» **BRIEF**:
What is needed is an exact copy of every record.

DATASET ENTRIES section start

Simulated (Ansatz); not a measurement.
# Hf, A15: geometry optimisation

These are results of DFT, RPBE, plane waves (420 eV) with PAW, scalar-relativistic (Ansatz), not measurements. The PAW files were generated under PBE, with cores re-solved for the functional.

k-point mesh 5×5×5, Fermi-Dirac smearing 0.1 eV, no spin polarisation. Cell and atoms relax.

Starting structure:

DATASET ENTRIES section end

» **WORKED SOLUTION**:
Simulated (Ansatz); not a measurement.
# Hf, A15: geometry optimisation

These are results of DFT, RPBE, plane waves (420 eV) with PAW, scalar-relativistic (Ansatz), not measurements. The PAW files were generated under PBE, with cores re-solved for the functional.

k-point mesh 5×5×5, Fermi-Dirac smearing 0.1 eV, no spin polarisation. Cell and atoms relax.

Starting structure:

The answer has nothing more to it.